________________________________________

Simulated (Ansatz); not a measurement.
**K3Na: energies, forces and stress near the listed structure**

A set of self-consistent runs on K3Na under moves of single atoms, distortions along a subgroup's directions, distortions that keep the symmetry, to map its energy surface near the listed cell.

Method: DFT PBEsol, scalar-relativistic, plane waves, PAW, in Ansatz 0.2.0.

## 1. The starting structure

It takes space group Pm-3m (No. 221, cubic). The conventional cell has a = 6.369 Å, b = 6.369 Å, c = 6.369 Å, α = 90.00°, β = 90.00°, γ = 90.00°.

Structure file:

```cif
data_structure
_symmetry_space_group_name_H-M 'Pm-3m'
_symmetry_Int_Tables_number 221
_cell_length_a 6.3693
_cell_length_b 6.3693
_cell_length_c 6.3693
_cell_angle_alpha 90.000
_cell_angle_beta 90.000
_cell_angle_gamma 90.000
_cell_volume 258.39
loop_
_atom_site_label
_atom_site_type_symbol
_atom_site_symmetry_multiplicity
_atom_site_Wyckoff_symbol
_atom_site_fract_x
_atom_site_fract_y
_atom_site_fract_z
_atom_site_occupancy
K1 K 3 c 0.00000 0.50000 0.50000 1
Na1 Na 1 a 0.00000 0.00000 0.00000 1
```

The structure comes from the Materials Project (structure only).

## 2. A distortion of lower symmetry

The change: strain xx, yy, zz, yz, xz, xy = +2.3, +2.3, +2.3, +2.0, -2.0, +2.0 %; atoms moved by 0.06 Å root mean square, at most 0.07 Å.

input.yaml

________________________________________

Required action:
Word for word, return the entire listing above.

Task output:
Simulated (Ansatz); not a measurement.
**K3Na: energies, forces and stress near the listed structure**

A set of self-consistent runs on K3Na under moves of single atoms, distortions along a subgroup's directions, distortions that keep the symmetry, to map its energy surface near the listed cell.

Method: DFT PBEsol, scalar-relativistic, plane waves, PAW, in Ansatz 0.2.0.

## 1. The starting structure

It takes space group Pm-3m (No. 221, cubic). The conventional cell has a = 6.369 Å, b = 6.369 Å, c = 6.369 Å, α = 90.00°, β = 90.00°, γ = 90.00°.

Structure file:

```cif
data_structure
_symmetry_space_group_name_H-M 'Pm-3m'
_symmetry_Int_Tables_number 221
_cell_length_a 6.3693
_cell_length_b 6.3693
_cell_length_c 6.3693
_cell_angle_alpha 90.000
_cell_angle_beta 90.000
_cell_angle_gamma 90.000
_cell_volume 258.39
loop_
_atom_site_label
_atom_site_type_symbol
_atom_site_symmetry_multiplicity
_atom_site_Wyckoff_symbol
_atom_site_fract_x
_atom_site_fract_y
_atom_site_fract_z
_atom_site_occupancy
K1 K 3 c 0.00000 0.50000 0.50000 1
Na1 Na 1 a 0.00000 0.00000 0.00000 1
```

The structure comes from the Materials Project (structure only).

## 2. A distortion of lower symmetry

The change: strain xx, yy, zz, yz, xz, xy = +2.3, +2.3, +2.3, +2.0, -2.0, +2.0 %; atoms moved by 0.06 Å root mean square, at most 0.07 Å.

input.yaml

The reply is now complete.